*** Record set ***

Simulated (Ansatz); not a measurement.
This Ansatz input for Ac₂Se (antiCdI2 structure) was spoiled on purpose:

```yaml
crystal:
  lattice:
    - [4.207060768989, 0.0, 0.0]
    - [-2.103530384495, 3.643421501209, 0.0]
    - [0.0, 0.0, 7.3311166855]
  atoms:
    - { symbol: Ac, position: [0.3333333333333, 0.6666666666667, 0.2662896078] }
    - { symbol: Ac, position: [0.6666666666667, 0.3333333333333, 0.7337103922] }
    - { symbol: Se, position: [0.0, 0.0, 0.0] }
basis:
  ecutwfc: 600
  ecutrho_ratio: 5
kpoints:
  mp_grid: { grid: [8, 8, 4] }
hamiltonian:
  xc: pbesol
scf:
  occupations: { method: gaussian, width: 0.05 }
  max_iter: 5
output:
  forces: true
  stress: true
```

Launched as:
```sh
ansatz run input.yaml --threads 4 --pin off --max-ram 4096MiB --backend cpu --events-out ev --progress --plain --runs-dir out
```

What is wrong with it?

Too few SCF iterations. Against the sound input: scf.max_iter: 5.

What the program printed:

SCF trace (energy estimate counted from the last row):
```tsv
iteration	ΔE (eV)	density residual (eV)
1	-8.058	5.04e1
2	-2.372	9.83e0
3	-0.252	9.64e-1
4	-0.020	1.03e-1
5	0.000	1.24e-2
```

***

Task item » Retype the listing above, exactly and in full.

Answer area »
Simulated (Ansatz); not a measurement.
This Ansatz input for Ac₂Se (antiCdI2 structure) was spoiled on purpose:

```yaml
crystal:
  lattice:
    - [4.207060768989, 0.0, 0.0]
    - [-2.103530384495, 3.643421501209, 0.0]
    - [0.0, 0.0, 7.3311166855]
  atoms:
    - { symbol: Ac, position: [0.3333333333333, 0.6666666666667, 0.2662896078] }
    - { symbol: Ac, position: [0.6666666666667, 0.3333333333333, 0.7337103922] }
    - { symbol: Se, position: [0.0, 0.0, 0.0] }
basis:
  ecutwfc: 600
  ecutrho_ratio: 5
kpoints:
  mp_grid: { grid: [8, 8, 4] }
hamiltonian:
  xc: pbesol
scf:
  occupations: { method: gaussian, width: 0.05 }
  max_iter: 5
output:
  forces: true
  stress: true
```

Launched as:
```sh
ansatz run input.yaml --threads 4 --pin off --max-ram 4096MiB --backend cpu --events-out ev --progress --plain --runs-dir out
```

What is wrong with it?

Too few SCF iterations. Against the sound input: scf.max_iter: 5.

What the program printed:

SCF trace (energy estimate counted from the last row):
```tsv
iteration	ΔE (eV)	density residual (eV)
1	-8.058	5.04e1
2	-2.372	9.83e0
3	-0.252	9.64e-1
4	-0.020	1.03e-1
5	0.000	1.24e-2
```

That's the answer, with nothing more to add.